Required action ▸ Every entry must come back exactly as it was written.

Entries supplied ▸
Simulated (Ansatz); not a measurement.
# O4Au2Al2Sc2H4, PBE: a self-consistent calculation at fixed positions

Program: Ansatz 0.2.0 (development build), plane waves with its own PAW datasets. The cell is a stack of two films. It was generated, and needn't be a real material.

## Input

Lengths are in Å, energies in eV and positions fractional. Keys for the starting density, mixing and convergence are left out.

Solution ▸
Simulated (Ansatz); not a measurement.
# O4Au2Al2Sc2H4, PBE: a self-consistent calculation at fixed positions

Program: Ansatz 0.2.0 (development build), plane waves with its own PAW datasets. The cell is a stack of two films. It was generated, and needn't be a real material.

## Input

Lengths are in Å, energies in eV and positions fractional. Keys for the starting density, mixing and convergence are left out.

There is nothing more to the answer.